§ WORK REQUEST:
Once you have read the entries below, give them all again without any difference.

§ RAW DATA:
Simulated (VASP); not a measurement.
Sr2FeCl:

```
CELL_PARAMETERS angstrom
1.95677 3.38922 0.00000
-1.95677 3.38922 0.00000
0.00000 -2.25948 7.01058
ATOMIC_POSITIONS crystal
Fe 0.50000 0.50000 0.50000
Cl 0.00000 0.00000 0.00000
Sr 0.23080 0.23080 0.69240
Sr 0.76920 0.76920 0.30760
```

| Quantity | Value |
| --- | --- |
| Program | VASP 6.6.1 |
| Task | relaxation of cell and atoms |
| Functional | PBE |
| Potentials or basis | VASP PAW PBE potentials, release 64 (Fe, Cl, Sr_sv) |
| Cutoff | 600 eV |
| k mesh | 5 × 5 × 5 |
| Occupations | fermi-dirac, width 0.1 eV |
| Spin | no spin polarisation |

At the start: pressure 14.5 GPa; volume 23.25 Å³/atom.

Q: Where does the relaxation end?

§ TASK RESULT:
Simulated (VASP); not a measurement.
Sr2FeCl:

```
CELL_PARAMETERS angstrom
1.95677 3.38922 0.00000
-1.95677 3.38922 0.00000
0.00000 -2.25948 7.01058
ATOMIC_POSITIONS crystal
Fe 0.50000 0.50000 0.50000
Cl 0.00000 0.00000 0.00000
Sr 0.23080 0.23080 0.69240
Sr 0.76920 0.76920 0.30760
```

| Quantity | Value |
| --- | --- |
| Program | VASP 6.6.1 |
| Task | relaxation of cell and atoms |
| Functional | PBE |
| Potentials or basis | VASP PAW PBE potentials, release 64 (Fe, Cl, Sr_sv) |
| Cutoff | 600 eV |
| k mesh | 5 × 5 × 5 |
| Occupations | fermi-dirac, width 0.1 eV |
| Spin | no spin polarisation |

At the start: pressure 14.5 GPa; volume 23.25 Å³/atom.

Q: Where does the relaxation end?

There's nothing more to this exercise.